◆ WORK ITEM
Repeat the whole listing, keeping each line as it is.

☆ ☆ ☆ ☆ ☆ ☆ ☆

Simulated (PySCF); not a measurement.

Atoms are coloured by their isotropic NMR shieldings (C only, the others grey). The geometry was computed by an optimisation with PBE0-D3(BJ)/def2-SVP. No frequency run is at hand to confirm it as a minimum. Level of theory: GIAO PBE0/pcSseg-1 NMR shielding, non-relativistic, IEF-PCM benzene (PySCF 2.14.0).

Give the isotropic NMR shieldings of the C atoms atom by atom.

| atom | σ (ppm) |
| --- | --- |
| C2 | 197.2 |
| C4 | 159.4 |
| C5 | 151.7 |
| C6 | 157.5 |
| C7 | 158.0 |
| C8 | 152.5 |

☆ ☆ ☆ ☆ ☆ ☆ ☆

◆ RESPONSE
Simulated (PySCF); not a measurement.

Atoms are coloured by their isotropic NMR shieldings (C only, the others grey). The geometry was computed by an optimisation with PBE0-D3(BJ)/def2-SVP. No frequency run is at hand to confirm it as a minimum. Level of theory: GIAO PBE0/pcSseg-1 NMR shielding, non-relativistic, IEF-PCM benzene (PySCF 2.14.0).

Give the isotropic NMR shieldings of the C atoms atom by atom.

| atom | σ (ppm) |
| --- | --- |
| C2 | 197.2 |
| C4 | 159.4 |
| C5 | 151.7 |
| C6 | 157.5 |
| C7 | 158.0 |
| C8 | 152.5 |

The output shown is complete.